DATA EXTRACTS>
▼

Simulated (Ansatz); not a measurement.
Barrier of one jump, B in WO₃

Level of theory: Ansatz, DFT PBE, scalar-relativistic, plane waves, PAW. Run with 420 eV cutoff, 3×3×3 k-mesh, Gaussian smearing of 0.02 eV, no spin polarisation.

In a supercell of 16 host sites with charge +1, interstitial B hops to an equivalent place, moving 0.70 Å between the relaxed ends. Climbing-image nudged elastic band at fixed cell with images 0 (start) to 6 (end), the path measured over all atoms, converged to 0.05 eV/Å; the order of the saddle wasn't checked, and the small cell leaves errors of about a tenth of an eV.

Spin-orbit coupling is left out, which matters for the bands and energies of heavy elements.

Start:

▲

WORK ITEM>
Make a word-for-word copy of the records.

EXPECTED ANSWER>
Simulated (Ansatz); not a measurement.
Barrier of one jump, B in WO₃

Level of theory: Ansatz, DFT PBE, scalar-relativistic, plane waves, PAW. Run with 420 eV cutoff, 3×3×3 k-mesh, Gaussian smearing of 0.02 eV, no spin polarisation.

In a supercell of 16 host sites with charge +1, interstitial B hops to an equivalent place, moving 0.70 Å between the relaxed ends. Climbing-image nudged elastic band at fixed cell with images 0 (start) to 6 (end), the path measured over all atoms, converged to 0.05 eV/Å; the order of the saddle wasn't checked, and the small cell leaves errors of about a tenth of an eV.

Spin-orbit coupling is left out, which matters for the bands and energies of heavy elements.

Start:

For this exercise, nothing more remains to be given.